-- GIVEN RECORDS --
↓

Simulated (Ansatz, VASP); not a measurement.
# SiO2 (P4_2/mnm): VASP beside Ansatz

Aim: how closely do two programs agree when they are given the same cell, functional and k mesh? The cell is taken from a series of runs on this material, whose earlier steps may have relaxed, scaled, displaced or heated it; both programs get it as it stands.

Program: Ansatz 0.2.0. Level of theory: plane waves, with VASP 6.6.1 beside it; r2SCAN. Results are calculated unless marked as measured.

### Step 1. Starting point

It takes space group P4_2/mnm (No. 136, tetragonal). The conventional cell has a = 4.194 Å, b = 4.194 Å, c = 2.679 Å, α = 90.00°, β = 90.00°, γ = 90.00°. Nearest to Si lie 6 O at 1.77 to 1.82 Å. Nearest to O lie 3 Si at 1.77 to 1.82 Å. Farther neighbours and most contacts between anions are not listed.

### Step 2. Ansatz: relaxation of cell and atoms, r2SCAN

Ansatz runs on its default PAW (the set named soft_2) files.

↑

-- WORK TASK --
What you return must match the data line for line.

-- ANSWER SPACE --
Simulated (Ansatz, VASP); not a measurement.
# SiO2 (P4_2/mnm): VASP beside Ansatz

Aim: how closely do two programs agree when they are given the same cell, functional and k mesh? The cell is taken from a series of runs on this material, whose earlier steps may have relaxed, scaled, displaced or heated it; both programs get it as it stands.

Program: Ansatz 0.2.0. Level of theory: plane waves, with VASP 6.6.1 beside it; r2SCAN. Results are calculated unless marked as measured.

### Step 1. Starting point

It takes space group P4_2/mnm (No. 136, tetragonal). The conventional cell has a = 4.194 Å, b = 4.194 Å, c = 2.679 Å, α = 90.00°, β = 90.00°, γ = 90.00°. Nearest to Si lie 6 O at 1.77 to 1.82 Å. Nearest to O lie 3 Si at 1.77 to 1.82 Å. Farther neighbours and most contacts between anions are not listed.

### Step 2. Ansatz: relaxation of cell and atoms, r2SCAN

Ansatz runs on its default PAW (the set named soft_2) files.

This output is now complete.